• WORK ITEM:
Would you please transcribe, exactly as written, the lines of the entries below starting at the one that holds "Electronic reaction energy" and ending at the one that holds "Closest PBE0 (23.7", both included?

——
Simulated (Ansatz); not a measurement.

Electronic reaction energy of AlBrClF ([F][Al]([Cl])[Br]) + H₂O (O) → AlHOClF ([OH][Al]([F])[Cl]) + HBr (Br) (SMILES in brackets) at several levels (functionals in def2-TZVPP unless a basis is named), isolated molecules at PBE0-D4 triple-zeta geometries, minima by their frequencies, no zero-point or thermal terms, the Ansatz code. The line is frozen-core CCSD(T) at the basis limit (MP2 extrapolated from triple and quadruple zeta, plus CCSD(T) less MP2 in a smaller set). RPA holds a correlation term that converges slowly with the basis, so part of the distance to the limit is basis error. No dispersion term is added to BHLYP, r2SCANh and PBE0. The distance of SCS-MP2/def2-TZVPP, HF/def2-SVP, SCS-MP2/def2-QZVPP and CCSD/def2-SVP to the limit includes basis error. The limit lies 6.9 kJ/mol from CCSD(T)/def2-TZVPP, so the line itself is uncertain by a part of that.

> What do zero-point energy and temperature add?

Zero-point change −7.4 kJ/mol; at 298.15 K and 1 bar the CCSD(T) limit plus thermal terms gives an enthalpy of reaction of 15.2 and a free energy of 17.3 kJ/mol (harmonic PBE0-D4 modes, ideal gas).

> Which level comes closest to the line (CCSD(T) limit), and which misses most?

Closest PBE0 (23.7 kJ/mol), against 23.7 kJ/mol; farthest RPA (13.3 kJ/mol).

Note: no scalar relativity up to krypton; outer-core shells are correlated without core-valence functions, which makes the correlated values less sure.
——

• TASK RESPONSE:
Electronic reaction energy of AlBrClF ([F][Al]([Cl])[Br]) + H₂O (O) → AlHOClF ([OH][Al]([F])[Cl]) + HBr (Br) (SMILES in brackets) at several levels (functionals in def2-TZVPP unless a basis is named), isolated molecules at PBE0-D4 triple-zeta geometries, minima by their frequencies, no zero-point or thermal terms, the Ansatz code. The line is frozen-core CCSD(T) at the basis limit (MP2 extrapolated from triple and quadruple zeta, plus CCSD(T) less MP2 in a smaller set). RPA holds a correlation term that converges slowly with the basis, so part of the distance to the limit is basis error. No dispersion term is added to BHLYP, r2SCANh and PBE0. The distance of SCS-MP2/def2-TZVPP, HF/def2-SVP, SCS-MP2/def2-QZVPP and CCSD/def2-SVP to the limit includes basis error. The limit lies 6.9 kJ/mol from CCSD(T)/def2-TZVPP, so the line itself is uncertain by a part of that.

> What do zero-point energy and temperature add?

Zero-point change −7.4 kJ/mol; at 298.15 K and 1 bar the CCSD(T) limit plus thermal terms gives an enthalpy of reaction of 15.2 and a free energy of 17.3 kJ/mol (harmonic PBE0-D4 modes, ideal gas).

> Which level comes closest to the line (CCSD(T) limit), and which misses most?

Closest PBE0 (23.7 kJ/mol), against 23.7 kJ/mol; farthest RPA (13.3 kJ/mol).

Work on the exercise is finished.